SUPPLIED ENTRIES
------------

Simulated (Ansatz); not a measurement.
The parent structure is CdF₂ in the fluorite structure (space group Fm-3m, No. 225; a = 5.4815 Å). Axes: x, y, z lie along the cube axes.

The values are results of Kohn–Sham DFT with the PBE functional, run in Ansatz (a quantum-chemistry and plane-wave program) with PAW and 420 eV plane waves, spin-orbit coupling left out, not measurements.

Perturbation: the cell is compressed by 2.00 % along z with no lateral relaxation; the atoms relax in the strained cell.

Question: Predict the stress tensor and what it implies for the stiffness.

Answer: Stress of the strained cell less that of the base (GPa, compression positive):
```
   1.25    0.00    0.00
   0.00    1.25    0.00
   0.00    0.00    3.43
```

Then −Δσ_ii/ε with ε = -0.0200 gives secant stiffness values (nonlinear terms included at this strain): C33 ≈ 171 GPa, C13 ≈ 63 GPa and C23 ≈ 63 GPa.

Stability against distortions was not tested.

------------

REQUIRED ACTION
Taking the line with "The parent structure" as the first and the line with "Then −Δσ_ii/ε with" as the last, retype that stretch of the data above exactly, with no other lines.

TASK RESPONSE
The parent structure is CdF₂ in the fluorite structure (space group Fm-3m, No. 225; a = 5.4815 Å). Axes: x, y, z lie along the cube axes.

The values are results of Kohn–Sham DFT with the PBE functional, run in Ansatz (a quantum-chemistry and plane-wave program) with PAW and 420 eV plane waves, spin-orbit coupling left out, not measurements.

Perturbation: the cell is compressed by 2.00 % along z with no lateral relaxation; the atoms relax in the strained cell.

Question: Predict the stress tensor and what it implies for the stiffness.

Answer: Stress of the strained cell less that of the base (GPa, compression positive):
```
   1.25    0.00    0.00
   0.00    1.25    0.00
   0.00    0.00    3.43
```

Then −Δσ_ii/ε with ε = -0.0200 gives secant stiffness values (nonlinear terms included at this strain): C33 ≈ 171 GPa, C13 ≈ 63 GPa and C23 ≈ 63 GPa.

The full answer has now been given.